* _Activity_
Write out exactly what each line says, starting with the first line below and ending on the one with "# PtSe2 (Sudovikovite)".

########################################
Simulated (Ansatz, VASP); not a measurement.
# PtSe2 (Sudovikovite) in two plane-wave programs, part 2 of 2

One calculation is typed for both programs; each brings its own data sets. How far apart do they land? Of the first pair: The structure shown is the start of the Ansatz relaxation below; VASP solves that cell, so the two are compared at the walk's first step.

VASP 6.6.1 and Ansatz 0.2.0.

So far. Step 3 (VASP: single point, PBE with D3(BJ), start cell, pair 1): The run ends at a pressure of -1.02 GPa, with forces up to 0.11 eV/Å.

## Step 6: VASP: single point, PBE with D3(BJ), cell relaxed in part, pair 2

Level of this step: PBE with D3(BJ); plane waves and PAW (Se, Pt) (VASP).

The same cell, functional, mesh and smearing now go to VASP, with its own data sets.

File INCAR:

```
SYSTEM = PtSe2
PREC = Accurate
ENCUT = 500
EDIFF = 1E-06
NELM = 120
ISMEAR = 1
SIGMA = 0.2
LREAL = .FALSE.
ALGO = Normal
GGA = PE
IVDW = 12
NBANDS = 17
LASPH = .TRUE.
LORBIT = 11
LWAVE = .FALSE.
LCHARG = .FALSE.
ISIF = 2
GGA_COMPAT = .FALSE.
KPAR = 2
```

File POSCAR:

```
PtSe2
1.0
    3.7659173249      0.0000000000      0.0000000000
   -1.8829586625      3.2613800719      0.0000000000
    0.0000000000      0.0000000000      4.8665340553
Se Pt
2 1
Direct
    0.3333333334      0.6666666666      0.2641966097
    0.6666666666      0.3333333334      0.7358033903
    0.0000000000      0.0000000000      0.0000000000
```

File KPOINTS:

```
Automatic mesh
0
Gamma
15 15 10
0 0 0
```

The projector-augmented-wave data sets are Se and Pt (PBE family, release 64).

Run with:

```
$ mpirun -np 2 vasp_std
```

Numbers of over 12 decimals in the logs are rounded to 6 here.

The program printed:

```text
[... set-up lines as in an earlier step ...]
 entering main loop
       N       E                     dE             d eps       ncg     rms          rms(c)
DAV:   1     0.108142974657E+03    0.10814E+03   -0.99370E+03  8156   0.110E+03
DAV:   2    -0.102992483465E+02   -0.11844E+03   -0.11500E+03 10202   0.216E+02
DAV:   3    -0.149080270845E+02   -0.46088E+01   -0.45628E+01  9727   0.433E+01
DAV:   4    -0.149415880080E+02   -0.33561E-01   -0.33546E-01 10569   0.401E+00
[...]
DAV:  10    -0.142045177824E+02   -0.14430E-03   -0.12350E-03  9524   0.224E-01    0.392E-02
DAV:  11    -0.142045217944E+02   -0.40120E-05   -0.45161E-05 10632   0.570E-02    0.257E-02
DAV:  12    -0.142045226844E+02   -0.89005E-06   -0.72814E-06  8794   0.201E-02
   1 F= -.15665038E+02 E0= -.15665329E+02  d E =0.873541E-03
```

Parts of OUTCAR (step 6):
########################################

* _Reply_
Simulated (Ansatz, VASP); not a measurement.
# PtSe2 (Sudovikovite) in two plane-wave programs, part 2 of 2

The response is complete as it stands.